• The data:
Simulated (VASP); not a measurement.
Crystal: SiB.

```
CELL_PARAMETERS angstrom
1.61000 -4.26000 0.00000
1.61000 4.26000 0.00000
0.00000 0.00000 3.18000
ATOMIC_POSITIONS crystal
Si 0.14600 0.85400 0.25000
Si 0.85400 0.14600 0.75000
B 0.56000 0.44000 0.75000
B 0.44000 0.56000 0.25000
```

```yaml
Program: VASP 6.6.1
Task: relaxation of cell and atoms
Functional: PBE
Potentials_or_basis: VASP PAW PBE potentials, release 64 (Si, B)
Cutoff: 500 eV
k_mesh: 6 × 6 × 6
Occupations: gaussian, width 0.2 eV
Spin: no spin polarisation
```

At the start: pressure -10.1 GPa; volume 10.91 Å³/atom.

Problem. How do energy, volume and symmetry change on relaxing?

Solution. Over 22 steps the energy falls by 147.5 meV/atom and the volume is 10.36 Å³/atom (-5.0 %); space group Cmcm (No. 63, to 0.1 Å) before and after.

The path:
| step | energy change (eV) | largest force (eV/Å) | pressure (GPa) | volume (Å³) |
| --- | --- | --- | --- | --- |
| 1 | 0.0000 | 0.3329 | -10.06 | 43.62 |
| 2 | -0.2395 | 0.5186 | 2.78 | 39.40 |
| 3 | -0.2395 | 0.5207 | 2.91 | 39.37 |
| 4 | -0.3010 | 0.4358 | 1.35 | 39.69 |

• Exercise:
Reproduce the records above exactly as they appear.

• Task output:
Simulated (VASP); not a measurement.
Crystal: SiB.

```
CELL_PARAMETERS angstrom
1.61000 -4.26000 0.00000
1.61000 4.26000 0.00000
0.00000 0.00000 3.18000
ATOMIC_POSITIONS crystal
Si 0.14600 0.85400 0.25000
Si 0.85400 0.14600 0.75000
B 0.56000 0.44000 0.75000
B 0.44000 0.56000 0.25000
```

```yaml
Program: VASP 6.6.1
Task: relaxation of cell and atoms
Functional: PBE
Potentials_or_basis: VASP PAW PBE potentials, release 64 (Si, B)
Cutoff: 500 eV
k_mesh: 6 × 6 × 6
Occupations: gaussian, width 0.2 eV
Spin: no spin polarisation
```

At the start: pressure -10.1 GPa; volume 10.91 Å³/atom.

Problem. How do energy, volume and symmetry change on relaxing?

Solution. Over 22 steps the energy falls by 147.5 meV/atom and the volume is 10.36 Å³/atom (-5.0 %); space group Cmcm (No. 63, to 0.1 Å) before and after.

The path:
| step | energy change (eV) | largest force (eV/Å) | pressure (GPa) | volume (Å³) |
| --- | --- | --- | --- | --- |
| 1 | 0.0000 | 0.3329 | -10.06 | 43.62 |
| 2 | -0.2395 | 0.5186 | 2.78 | 39.40 |
| 3 | -0.2395 | 0.5207 | 2.91 | 39.37 |
| 4 | -0.3010 | 0.4358 | 1.35 | 39.69 |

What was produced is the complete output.